****************

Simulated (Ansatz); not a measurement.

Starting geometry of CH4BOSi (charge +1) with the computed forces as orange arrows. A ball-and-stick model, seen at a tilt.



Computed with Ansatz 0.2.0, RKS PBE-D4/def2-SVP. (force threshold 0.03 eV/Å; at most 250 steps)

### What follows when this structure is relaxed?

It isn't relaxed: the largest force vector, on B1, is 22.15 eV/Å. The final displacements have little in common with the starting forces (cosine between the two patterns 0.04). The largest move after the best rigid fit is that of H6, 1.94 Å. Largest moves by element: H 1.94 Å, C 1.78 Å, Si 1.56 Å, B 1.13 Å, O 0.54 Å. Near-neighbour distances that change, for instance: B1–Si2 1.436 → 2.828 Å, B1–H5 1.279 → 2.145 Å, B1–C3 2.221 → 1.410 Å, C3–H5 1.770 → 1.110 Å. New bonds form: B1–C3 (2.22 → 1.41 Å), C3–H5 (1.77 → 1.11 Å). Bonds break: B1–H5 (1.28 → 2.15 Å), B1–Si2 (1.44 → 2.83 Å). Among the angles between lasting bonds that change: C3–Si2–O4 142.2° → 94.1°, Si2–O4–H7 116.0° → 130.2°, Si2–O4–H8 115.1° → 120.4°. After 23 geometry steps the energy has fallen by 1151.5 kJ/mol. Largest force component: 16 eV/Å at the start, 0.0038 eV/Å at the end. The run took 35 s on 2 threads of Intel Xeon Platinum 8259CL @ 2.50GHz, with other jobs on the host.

****************

Action item
Copy out only the lines running from the beginning of the data to the line with "### What follows", both ends included.

Written reply
Simulated (Ansatz); not a measurement.

Starting geometry of CH4BOSi (charge +1) with the computed forces as orange arrows. A ball-and-stick model, seen at a tilt.



Computed with Ansatz 0.2.0, RKS PBE-D4/def2-SVP. (force threshold 0.03 eV/Å; at most 250 steps)

### What follows when this structure is relaxed?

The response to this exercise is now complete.